▸ **Assigned task**
Exactly the lines from the top of the records below through the one containing "how much memory?" must be set down, with no line added or dropped.

▸ **Data excerpts**
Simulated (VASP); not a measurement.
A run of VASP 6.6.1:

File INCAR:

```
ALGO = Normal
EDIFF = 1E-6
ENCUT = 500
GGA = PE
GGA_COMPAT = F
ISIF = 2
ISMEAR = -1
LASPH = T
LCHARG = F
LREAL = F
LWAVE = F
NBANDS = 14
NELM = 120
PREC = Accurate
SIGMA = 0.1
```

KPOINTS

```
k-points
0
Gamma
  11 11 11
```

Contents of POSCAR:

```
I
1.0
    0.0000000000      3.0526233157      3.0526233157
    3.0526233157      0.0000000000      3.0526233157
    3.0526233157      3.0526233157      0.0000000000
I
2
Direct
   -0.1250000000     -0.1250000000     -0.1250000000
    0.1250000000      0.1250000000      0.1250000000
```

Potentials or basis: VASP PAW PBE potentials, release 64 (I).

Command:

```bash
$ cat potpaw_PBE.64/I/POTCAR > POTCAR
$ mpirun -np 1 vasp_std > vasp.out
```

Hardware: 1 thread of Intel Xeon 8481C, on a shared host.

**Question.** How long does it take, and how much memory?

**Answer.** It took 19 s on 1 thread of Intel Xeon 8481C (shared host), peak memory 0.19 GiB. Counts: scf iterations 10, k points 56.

▸ **Written solution**
Simulated (VASP); not a measurement.
A run of VASP 6.6.1:

File INCAR:

```
ALGO = Normal
EDIFF = 1E-6
ENCUT = 500
GGA = PE
GGA_COMPAT = F
ISIF = 2
ISMEAR = -1
LASPH = T
LCHARG = F
LREAL = F
LWAVE = F
NBANDS = 14
NELM = 120
PREC = Accurate
SIGMA = 0.1
```

KPOINTS

```
k-points
0
Gamma
  11 11 11
```

Contents of POSCAR:

```
I
1.0
    0.0000000000      3.0526233157      3.0526233157
    3.0526233157      0.0000000000      3.0526233157
    3.0526233157      3.0526233157      0.0000000000
I
2
Direct
   -0.1250000000     -0.1250000000     -0.1250000000
    0.1250000000      0.1250000000      0.1250000000
```

Potentials or basis: VASP PAW PBE potentials, release 64 (I).

Command:

```bash
$ cat potpaw_PBE.64/I/POTCAR > POTCAR
$ mpirun -np 1 vasp_std > vasp.out
```

Hardware: 1 thread of Intel Xeon 8481C, on a shared host.

**Question.** How long does it take, and how much memory?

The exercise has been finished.